Action item | Reproduce the records word for word, from the first line to the line containing "- k-points at the start of the run: 10".

Source data |
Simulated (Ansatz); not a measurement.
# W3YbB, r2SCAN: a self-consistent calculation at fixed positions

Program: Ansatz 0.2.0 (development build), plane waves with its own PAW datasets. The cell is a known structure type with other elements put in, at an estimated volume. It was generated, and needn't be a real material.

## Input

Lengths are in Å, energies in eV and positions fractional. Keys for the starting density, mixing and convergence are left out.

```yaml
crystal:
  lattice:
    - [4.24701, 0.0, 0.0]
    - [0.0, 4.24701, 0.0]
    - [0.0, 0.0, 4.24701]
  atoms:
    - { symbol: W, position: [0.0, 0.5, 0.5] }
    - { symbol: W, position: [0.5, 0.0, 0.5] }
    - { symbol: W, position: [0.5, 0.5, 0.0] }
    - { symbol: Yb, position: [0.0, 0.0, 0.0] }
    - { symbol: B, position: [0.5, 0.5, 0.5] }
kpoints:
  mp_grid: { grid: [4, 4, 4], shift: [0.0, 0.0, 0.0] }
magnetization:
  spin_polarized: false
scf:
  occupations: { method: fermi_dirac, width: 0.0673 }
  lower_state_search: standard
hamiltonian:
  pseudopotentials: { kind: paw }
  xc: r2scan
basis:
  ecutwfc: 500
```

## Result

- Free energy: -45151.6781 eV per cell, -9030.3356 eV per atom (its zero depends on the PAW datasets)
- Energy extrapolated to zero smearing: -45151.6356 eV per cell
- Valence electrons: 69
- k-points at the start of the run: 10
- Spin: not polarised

Worked solution |
Simulated (Ansatz); not a measurement.
# W3YbB, r2SCAN: a self-consistent calculation at fixed positions

Program: Ansatz 0.2.0 (development build), plane waves with its own PAW datasets. The cell is a known structure type with other elements put in, at an estimated volume. It was generated, and needn't be a real material.

## Input

Lengths are in Å, energies in eV and positions fractional. Keys for the starting density, mixing and convergence are left out.

```yaml
crystal:
  lattice:
    - [4.24701, 0.0, 0.0]
    - [0.0, 4.24701, 0.0]
    - [0.0, 0.0, 4.24701]
  atoms:
    - { symbol: W, position: [0.0, 0.5, 0.5] }
    - { symbol: W, position: [0.5, 0.0, 0.5] }
    - { symbol: W, position: [0.5, 0.5, 0.0] }
    - { symbol: Yb, position: [0.0, 0.0, 0.0] }
    - { symbol: B, position: [0.5, 0.5, 0.5] }
kpoints:
  mp_grid: { grid: [4, 4, 4], shift: [0.0, 0.0, 0.0] }
magnetization:
  spin_polarized: false
scf:
  occupations: { method: fermi_dirac, width: 0.0673 }
  lower_state_search: standard
hamiltonian:
  pseudopotentials: { kind: paw }
  xc: r2scan
basis:
  ecutwfc: 500
```

## Result

- Free energy: -45151.6781 eV per cell, -9030.3356 eV per atom (its zero depends on the PAW datasets)
- Energy extrapolated to zero smearing: -45151.6356 eV per cell
- Valence electrons: 69
- k-points at the start of the run: 10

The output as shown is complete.